Task item: Starting at the top of the entries below, print each line exactly until the line with "it come back?" has been printed too.

====================

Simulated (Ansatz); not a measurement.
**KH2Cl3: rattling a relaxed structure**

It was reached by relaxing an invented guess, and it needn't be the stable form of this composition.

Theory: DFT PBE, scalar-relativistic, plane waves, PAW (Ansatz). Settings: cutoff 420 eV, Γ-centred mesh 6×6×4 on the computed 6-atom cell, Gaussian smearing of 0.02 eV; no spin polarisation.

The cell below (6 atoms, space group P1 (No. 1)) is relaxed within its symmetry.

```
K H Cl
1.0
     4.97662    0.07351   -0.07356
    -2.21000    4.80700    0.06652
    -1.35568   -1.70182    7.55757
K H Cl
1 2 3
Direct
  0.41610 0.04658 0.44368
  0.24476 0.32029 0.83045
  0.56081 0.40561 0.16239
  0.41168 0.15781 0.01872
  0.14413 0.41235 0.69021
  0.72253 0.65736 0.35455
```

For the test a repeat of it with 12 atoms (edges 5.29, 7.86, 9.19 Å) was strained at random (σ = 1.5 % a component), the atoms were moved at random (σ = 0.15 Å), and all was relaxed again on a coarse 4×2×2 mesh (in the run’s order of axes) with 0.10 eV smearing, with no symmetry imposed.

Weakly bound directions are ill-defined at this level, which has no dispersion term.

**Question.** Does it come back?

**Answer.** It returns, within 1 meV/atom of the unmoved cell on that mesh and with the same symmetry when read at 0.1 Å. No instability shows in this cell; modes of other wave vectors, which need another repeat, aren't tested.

====================

Task answer:
Simulated (Ansatz); not a measurement.
**KH2Cl3: rattling a relaxed structure**

It was reached by relaxing an invented guess, and it needn't be the stable form of this composition.

Theory: DFT PBE, scalar-relativistic, plane waves, PAW (Ansatz). Settings: cutoff 420 eV, Γ-centred mesh 6×6×4 on the computed 6-atom cell, Gaussian smearing of 0.02 eV; no spin polarisation.

The cell below (6 atoms, space group P1 (No. 1)) is relaxed within its symmetry.

```
K H Cl
1.0
     4.97662    0.07351   -0.07356
    -2.21000    4.80700    0.06652
    -1.35568   -1.70182    7.55757
K H Cl
1 2 3
Direct
  0.41610 0.04658 0.44368
  0.24476 0.32029 0.83045
  0.56081 0.40561 0.16239
  0.41168 0.15781 0.01872
  0.14413 0.41235 0.69021
  0.72253 0.65736 0.35455
```

For the test a repeat of it with 12 atoms (edges 5.29, 7.86, 9.19 Å) was strained at random (σ = 1.5 % a component), the atoms were moved at random (σ = 0.15 Å), and all was relaxed again on a coarse 4×2×2 mesh (in the run’s order of axes) with 0.10 eV smearing, with no symmetry imposed.

Weakly bound directions are ill-defined at this level, which has no dispersion term.

**Question.** Does it come back?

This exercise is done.